### BRIEF:
Return, exactly as written, every line from the first line of the data below through the line that contains "(3) 8.9 GPa.".

### DATA PROVIDED:
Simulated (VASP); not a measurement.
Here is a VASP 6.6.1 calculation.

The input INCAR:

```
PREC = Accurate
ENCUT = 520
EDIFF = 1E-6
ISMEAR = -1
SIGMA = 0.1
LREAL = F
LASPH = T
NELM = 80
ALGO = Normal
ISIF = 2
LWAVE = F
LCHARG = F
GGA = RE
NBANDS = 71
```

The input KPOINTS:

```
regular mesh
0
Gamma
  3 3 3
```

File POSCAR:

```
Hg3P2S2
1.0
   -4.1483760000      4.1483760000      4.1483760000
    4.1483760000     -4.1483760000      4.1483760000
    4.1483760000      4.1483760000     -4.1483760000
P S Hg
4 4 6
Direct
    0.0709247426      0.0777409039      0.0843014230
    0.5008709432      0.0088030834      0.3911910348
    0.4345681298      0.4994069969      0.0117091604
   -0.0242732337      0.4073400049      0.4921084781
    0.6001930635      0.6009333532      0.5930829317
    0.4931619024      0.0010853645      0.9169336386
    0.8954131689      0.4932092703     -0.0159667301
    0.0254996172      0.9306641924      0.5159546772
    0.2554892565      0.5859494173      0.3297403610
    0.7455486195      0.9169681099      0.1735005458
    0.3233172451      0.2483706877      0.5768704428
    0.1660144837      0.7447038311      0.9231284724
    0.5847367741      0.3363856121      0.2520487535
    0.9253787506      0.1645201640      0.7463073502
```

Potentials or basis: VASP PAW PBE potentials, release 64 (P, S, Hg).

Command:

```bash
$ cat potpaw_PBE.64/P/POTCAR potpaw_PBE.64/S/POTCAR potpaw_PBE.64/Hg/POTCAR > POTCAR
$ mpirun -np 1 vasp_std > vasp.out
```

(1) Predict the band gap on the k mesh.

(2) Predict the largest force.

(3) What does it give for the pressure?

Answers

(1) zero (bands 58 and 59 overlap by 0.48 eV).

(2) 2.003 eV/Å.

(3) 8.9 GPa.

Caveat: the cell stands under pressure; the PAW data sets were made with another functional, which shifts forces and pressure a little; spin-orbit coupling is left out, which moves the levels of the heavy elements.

### WRITTEN SOLUTION:
Simulated (VASP); not a measurement.
Here is a VASP 6.6.1 calculation.

The input INCAR:

```
PREC = Accurate
ENCUT = 520
EDIFF = 1E-6
ISMEAR = -1
SIGMA = 0.1
LREAL = F
LASPH = T
NELM = 80
ALGO = Normal
ISIF = 2
LWAVE = F
LCHARG = F
GGA = RE
NBANDS = 71
```

The input KPOINTS:

```
regular mesh
0
Gamma
  3 3 3
```

File POSCAR:

```
Hg3P2S2
1.0
   -4.1483760000      4.1483760000      4.1483760000
    4.1483760000     -4.1483760000      4.1483760000
    4.1483760000      4.1483760000     -4.1483760000
P S Hg
4 4 6
Direct
    0.0709247426      0.0777409039      0.0843014230
    0.5008709432      0.0088030834      0.3911910348
    0.4345681298      0.4994069969      0.0117091604
   -0.0242732337      0.4073400049      0.4921084781
    0.6001930635      0.6009333532      0.5930829317
    0.4931619024      0.0010853645      0.9169336386
    0.8954131689      0.4932092703     -0.0159667301
    0.0254996172      0.9306641924      0.5159546772
    0.2554892565      0.5859494173      0.3297403610
    0.7455486195      0.9169681099      0.1735005458
    0.3233172451      0.2483706877      0.5768704428
    0.1660144837      0.7447038311      0.9231284724
    0.5847367741      0.3363856121      0.2520487535
    0.9253787506      0.1645201640      0.7463073502
```

Potentials or basis: VASP PAW PBE potentials, release 64 (P, S, Hg).

Command:

```bash
$ cat potpaw_PBE.64/P/POTCAR potpaw_PBE.64/S/POTCAR potpaw_PBE.64/Hg/POTCAR > POTCAR
$ mpirun -np 1 vasp_std > vasp.out
```

(1) Predict the band gap on the k mesh.

(2) Predict the largest force.

(3) What does it give for the pressure?

Answers

(1) zero (bands 58 and 59 overlap by 0.48 eV).

(2) 2.003 eV/Å.

(3) 8.9 GPa.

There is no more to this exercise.